++++++++++++++++++++

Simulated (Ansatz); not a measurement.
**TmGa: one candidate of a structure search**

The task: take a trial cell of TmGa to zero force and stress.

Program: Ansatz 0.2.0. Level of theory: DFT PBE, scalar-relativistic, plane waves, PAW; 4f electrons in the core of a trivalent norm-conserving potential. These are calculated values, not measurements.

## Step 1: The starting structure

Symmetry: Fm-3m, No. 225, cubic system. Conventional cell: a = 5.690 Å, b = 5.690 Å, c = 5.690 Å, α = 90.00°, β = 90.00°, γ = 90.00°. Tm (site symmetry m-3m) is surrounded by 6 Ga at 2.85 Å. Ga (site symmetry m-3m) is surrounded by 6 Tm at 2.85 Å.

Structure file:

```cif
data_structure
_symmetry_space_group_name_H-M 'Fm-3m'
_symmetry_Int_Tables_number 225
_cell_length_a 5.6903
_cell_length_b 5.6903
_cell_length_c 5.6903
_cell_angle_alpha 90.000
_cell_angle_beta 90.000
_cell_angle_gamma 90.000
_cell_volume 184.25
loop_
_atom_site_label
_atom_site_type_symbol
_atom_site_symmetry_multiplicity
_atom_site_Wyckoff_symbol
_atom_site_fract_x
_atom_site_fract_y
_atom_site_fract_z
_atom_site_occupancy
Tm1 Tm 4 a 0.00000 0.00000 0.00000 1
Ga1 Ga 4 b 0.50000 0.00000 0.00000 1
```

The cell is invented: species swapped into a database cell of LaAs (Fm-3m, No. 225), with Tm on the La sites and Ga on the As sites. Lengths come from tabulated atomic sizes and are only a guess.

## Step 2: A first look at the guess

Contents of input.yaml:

++++++++++++++++++++

Please copy out the preceding data in full, exactly as written.

## Written solution
Simulated (Ansatz); not a measurement.
**TmGa: one candidate of a structure search**

The task: take a trial cell of TmGa to zero force and stress.

Program: Ansatz 0.2.0. Level of theory: DFT PBE, scalar-relativistic, plane waves, PAW; 4f electrons in the core of a trivalent norm-conserving potential. These are calculated values, not measurements.

## Step 1: The starting structure

Symmetry: Fm-3m, No. 225, cubic system. Conventional cell: a = 5.690 Å, b = 5.690 Å, c = 5.690 Å, α = 90.00°, β = 90.00°, γ = 90.00°. Tm (site symmetry m-3m) is surrounded by 6 Ga at 2.85 Å. Ga (site symmetry m-3m) is surrounded by 6 Tm at 2.85 Å.

Structure file:

```cif
data_structure
_symmetry_space_group_name_H-M 'Fm-3m'
_symmetry_Int_Tables_number 225
_cell_length_a 5.6903
_cell_length_b 5.6903
_cell_length_c 5.6903
_cell_angle_alpha 90.000
_cell_angle_beta 90.000
_cell_angle_gamma 90.000
_cell_volume 184.25
loop_
_atom_site_label
_atom_site_type_symbol
_atom_site_symmetry_multiplicity
_atom_site_Wyckoff_symbol
_atom_site_fract_x
_atom_site_fract_y
_atom_site_fract_z
_atom_site_occupancy
Tm1 Tm 4 a 0.00000 0.00000 0.00000 1
Ga1 Ga 4 b 0.50000 0.00000 0.00000 1
```

The cell is invented: species swapped into a database cell of LaAs (Fm-3m, No. 225), with Tm on the La sites and Ga on the As sites. Lengths come from tabulated atomic sizes and are only a guess.

## Step 2: A first look at the guess

Contents of input.yaml:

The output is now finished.